Segment Start: Material provided

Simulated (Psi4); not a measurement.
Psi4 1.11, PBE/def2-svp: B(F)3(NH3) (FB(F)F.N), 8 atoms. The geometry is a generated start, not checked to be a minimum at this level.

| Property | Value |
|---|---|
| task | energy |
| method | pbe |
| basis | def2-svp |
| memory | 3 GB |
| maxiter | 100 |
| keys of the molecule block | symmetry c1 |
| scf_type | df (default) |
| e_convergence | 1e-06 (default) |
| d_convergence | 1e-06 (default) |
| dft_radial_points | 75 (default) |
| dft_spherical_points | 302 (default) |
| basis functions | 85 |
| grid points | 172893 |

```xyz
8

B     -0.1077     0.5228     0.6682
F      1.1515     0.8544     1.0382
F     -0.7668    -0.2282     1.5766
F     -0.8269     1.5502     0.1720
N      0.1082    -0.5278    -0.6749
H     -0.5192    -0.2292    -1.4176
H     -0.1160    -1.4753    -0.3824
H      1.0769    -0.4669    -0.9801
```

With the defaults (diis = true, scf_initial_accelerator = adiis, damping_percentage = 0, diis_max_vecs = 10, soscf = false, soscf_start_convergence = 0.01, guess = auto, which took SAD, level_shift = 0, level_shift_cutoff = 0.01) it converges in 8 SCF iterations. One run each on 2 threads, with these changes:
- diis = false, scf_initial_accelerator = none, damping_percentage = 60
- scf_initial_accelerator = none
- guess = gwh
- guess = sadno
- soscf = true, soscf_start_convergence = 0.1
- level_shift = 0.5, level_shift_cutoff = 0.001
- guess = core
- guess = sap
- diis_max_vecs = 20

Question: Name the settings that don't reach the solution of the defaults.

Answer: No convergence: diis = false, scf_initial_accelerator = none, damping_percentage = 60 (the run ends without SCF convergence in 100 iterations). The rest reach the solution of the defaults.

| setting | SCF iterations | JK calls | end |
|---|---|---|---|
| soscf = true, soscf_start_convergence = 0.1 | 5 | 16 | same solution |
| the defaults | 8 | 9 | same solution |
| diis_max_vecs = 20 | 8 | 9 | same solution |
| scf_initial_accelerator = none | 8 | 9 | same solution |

Segment End: Material provided

## Assigned task
Once you find the line with "basis | def2-svp |" above, print it and every line after it up to and including the line with "75 (default) |", exactly as written and nothing else.

## Answer section
| basis | def2-svp |
| memory | 3 GB |
| maxiter | 100 |
| keys of the molecule block | symmetry c1 |
| scf_type | df (default) |
| e_convergence | 1e-06 (default) |
| d_convergence | 1e-06 (default) |
| dft_radial_points | 75 (default) |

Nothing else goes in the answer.